WORK REQUEST: Output the data below line for line, exactly, up to and including the line where "Answer: K_V = 233, K_R" appears.

:: DATA EXTRACTS

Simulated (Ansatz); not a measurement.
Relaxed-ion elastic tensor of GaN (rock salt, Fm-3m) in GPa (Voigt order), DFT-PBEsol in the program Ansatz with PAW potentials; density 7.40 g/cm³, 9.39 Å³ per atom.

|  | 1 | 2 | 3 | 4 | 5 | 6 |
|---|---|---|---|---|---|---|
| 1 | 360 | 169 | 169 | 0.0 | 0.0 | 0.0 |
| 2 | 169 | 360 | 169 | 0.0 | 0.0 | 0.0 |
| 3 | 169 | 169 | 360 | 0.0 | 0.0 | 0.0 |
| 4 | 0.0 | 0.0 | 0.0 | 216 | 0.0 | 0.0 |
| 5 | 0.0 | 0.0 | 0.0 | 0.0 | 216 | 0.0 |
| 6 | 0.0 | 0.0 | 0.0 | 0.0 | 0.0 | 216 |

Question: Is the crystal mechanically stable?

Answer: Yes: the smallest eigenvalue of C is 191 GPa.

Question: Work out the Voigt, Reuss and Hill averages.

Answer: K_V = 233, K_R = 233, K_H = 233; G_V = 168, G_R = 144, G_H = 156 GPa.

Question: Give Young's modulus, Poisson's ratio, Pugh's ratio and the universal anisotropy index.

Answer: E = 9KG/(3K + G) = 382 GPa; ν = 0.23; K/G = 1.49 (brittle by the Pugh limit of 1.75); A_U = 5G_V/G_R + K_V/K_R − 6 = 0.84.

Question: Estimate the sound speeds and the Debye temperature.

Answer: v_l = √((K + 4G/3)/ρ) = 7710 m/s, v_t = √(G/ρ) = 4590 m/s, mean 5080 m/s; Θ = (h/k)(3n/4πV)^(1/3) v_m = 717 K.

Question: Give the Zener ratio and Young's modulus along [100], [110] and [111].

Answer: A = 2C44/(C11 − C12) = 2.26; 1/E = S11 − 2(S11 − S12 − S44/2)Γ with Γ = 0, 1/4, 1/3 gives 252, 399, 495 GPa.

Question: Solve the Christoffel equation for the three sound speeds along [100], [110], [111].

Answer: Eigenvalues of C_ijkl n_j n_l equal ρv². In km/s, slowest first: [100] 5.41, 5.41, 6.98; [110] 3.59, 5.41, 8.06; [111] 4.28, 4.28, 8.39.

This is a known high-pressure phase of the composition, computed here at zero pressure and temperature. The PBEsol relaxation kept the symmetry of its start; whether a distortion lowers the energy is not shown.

::::

EXPECTED ANSWER:
Simulated (Ansatz); not a measurement.
Relaxed-ion elastic tensor of GaN (rock salt, Fm-3m) in GPa (Voigt order), DFT-PBEsol in the program Ansatz with PAW potentials; density 7.40 g/cm³, 9.39 Å³ per atom.

|  | 1 | 2 | 3 | 4 | 5 | 6 |
|---|---|---|---|---|---|---|
| 1 | 360 | 169 | 169 | 0.0 | 0.0 | 0.0 |
| 2 | 169 | 360 | 169 | 0.0 | 0.0 | 0.0 |
| 3 | 169 | 169 | 360 | 0.0 | 0.0 | 0.0 |
| 4 | 0.0 | 0.0 | 0.0 | 216 | 0.0 | 0.0 |
| 5 | 0.0 | 0.0 | 0.0 | 0.0 | 216 | 0.0 |
| 6 | 0.0 | 0.0 | 0.0 | 0.0 | 0.0 | 216 |

Question: Is the crystal mechanically stable?

Answer: Yes: the smallest eigenvalue of C is 191 GPa.

Question: Work out the Voigt, Reuss and Hill averages.

Answer: K_V = 233, K_R = 233, K_H = 233; G_V = 168, G_R = 144, G_H = 156 GPa.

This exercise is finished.